=-=-=-=-=
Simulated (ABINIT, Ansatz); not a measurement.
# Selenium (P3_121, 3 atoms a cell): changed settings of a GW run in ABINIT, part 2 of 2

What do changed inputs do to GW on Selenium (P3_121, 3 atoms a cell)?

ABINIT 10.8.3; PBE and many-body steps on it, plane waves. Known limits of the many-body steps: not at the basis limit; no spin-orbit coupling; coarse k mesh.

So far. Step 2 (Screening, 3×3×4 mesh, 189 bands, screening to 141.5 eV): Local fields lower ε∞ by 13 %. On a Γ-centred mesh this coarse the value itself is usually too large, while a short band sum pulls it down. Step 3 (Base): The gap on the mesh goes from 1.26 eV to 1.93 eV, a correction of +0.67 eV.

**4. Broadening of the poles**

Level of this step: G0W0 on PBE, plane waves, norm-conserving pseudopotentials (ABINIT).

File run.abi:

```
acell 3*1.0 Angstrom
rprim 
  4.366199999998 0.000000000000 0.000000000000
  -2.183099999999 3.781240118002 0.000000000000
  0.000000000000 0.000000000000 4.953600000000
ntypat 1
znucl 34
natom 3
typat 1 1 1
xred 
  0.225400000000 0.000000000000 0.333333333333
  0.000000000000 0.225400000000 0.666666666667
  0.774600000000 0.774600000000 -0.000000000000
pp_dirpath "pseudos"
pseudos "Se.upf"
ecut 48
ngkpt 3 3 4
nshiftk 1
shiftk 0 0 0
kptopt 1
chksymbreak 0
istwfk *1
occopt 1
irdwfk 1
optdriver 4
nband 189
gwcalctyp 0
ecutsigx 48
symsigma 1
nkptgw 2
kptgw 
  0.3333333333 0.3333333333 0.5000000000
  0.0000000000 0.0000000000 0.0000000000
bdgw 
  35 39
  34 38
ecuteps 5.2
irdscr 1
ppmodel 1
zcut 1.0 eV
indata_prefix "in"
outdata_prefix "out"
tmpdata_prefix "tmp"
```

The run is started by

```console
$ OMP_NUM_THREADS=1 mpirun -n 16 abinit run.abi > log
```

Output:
=-=-=-=-=

**Exercise:** Copy the entries above exactly, but only from the line holding "What do changed" through the line holding "ABINIT 10.8.3; PBE", both included.

**Your solution:**
What do changed inputs do to GW on Selenium (P3_121, 3 atoms a cell)?

ABINIT 10.8.3; PBE and many-body steps on it, plane waves. Known limits of the many-body steps: not at the basis limit; no spin-orbit coupling; coarse k mesh.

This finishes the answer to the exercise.